Action item >>
In this exercise, reproduce the whole listing exactly.

╭─ Data records

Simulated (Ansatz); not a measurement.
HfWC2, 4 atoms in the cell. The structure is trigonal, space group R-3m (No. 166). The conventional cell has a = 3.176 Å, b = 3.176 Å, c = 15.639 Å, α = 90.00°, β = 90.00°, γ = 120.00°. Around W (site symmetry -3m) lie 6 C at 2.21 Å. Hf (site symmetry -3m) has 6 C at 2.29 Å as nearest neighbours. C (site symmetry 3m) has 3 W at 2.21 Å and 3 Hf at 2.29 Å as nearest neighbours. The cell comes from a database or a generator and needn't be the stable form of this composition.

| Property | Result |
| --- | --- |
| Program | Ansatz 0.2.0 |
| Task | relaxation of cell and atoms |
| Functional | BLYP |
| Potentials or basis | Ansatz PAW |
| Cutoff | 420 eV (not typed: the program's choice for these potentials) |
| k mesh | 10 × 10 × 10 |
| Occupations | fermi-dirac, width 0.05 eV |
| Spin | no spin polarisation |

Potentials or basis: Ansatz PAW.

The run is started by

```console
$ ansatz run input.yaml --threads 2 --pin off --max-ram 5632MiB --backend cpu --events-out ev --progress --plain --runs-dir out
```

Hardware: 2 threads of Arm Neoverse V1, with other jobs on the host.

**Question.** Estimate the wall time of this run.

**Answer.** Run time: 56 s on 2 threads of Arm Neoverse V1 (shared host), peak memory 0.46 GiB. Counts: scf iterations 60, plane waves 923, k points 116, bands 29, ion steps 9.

╰─

Result >>
Simulated (Ansatz); not a measurement.
HfWC2, 4 atoms in the cell. The structure is trigonal, space group R-3m (No. 166). The conventional cell has a = 3.176 Å, b = 3.176 Å, c = 15.639 Å, α = 90.00°, β = 90.00°, γ = 120.00°. Around W (site symmetry -3m) lie 6 C at 2.21 Å. Hf (site symmetry -3m) has 6 C at 2.29 Å as nearest neighbours. C (site symmetry 3m) has 3 W at 2.21 Å and 3 Hf at 2.29 Å as nearest neighbours. The cell comes from a database or a generator and needn't be the stable form of this composition.

| Property | Result |
| --- | --- |
| Program | Ansatz 0.2.0 |
| Task | relaxation of cell and atoms |
| Functional | BLYP |
| Potentials or basis | Ansatz PAW |
| Cutoff | 420 eV (not typed: the program's choice for these potentials) |
| k mesh | 10 × 10 × 10 |
| Occupations | fermi-dirac, width 0.05 eV |
| Spin | no spin polarisation |

Potentials or basis: Ansatz PAW.

The run is started by

```console
$ ansatz run input.yaml --threads 2 --pin off --max-ram 5632MiB --backend cpu --events-out ev --progress --plain --runs-dir out
```

Hardware: 2 threads of Arm Neoverse V1, with other jobs on the host.

**Question.** Estimate the wall time of this run.

**Answer.** Run time: 56 s on 2 threads of Arm Neoverse V1 (shared host), peak memory 0.46 GiB. Counts: scf iterations 60, plane waves 923, k points 116, bands 29, ion steps 9.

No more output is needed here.